### SUPPLIED MATERIAL

§ §

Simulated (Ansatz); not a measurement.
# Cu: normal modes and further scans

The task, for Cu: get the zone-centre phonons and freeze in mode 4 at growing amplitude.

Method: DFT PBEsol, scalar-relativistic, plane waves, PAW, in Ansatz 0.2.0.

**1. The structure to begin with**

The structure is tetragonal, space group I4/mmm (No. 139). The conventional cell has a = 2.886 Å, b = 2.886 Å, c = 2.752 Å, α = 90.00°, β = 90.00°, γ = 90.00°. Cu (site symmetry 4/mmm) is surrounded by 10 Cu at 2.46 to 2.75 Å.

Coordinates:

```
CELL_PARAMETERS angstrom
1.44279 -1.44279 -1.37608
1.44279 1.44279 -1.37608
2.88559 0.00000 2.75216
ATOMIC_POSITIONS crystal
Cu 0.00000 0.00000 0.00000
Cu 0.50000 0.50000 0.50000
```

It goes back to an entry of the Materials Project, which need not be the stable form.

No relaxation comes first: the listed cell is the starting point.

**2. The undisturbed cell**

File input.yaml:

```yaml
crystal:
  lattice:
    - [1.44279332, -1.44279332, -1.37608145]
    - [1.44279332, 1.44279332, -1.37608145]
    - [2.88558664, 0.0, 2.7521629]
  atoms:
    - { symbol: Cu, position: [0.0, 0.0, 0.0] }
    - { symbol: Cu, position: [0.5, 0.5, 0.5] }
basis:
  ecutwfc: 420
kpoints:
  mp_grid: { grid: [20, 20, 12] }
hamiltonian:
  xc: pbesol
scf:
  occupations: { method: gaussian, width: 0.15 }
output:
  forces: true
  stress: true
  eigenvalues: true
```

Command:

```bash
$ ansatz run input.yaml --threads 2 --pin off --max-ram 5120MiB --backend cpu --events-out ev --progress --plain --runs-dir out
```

§ §

Copy out the entries. Leave every line exactly as it is.

Simulated (Ansatz); not a measurement.
# Cu: normal modes and further scans

The task, for Cu: get the zone-centre phonons and freeze in mode 4 at growing amplitude.

Method: DFT PBEsol, scalar-relativistic, plane waves, PAW, in Ansatz 0.2.0.

**1. The structure to begin with**

The structure is tetragonal, space group I4/mmm (No. 139). The conventional cell has a = 2.886 Å, b = 2.886 Å, c = 2.752 Å, α = 90.00°, β = 90.00°, γ = 90.00°. Cu (site symmetry 4/mmm) is surrounded by 10 Cu at 2.46 to 2.75 Å.

Coordinates:

```
CELL_PARAMETERS angstrom
1.44279 -1.44279 -1.37608
1.44279 1.44279 -1.37608
2.88559 0.00000 2.75216
ATOMIC_POSITIONS crystal
Cu 0.00000 0.00000 0.00000
Cu 0.50000 0.50000 0.50000
```

It goes back to an entry of the Materials Project, which need not be the stable form.

No relaxation comes first: the listed cell is the starting point.

**2. The undisturbed cell**

File input.yaml:

```yaml
crystal:
  lattice:
    - [1.44279332, -1.44279332, -1.37608145]
    - [1.44279332, 1.44279332, -1.37608145]
    - [2.88558664, 0.0, 2.7521629]
  atoms:
    - { symbol: Cu, position: [0.0, 0.0, 0.0] }
    - { symbol: Cu, position: [0.5, 0.5, 0.5] }
basis:
  ecutwfc: 420
kpoints:
  mp_grid: { grid: [20, 20, 12] }
hamiltonian:
  xc: pbesol
scf:
  occupations: { method: gaussian, width: 0.15 }
output:
  forces: true
  stress: true
  eigenvalues: true
```

Command:

```bash
$ ansatz run input.yaml --threads 2 --pin off --max-ram 5120MiB --backend cpu --events-out ev --progress --plain --runs-dir out
```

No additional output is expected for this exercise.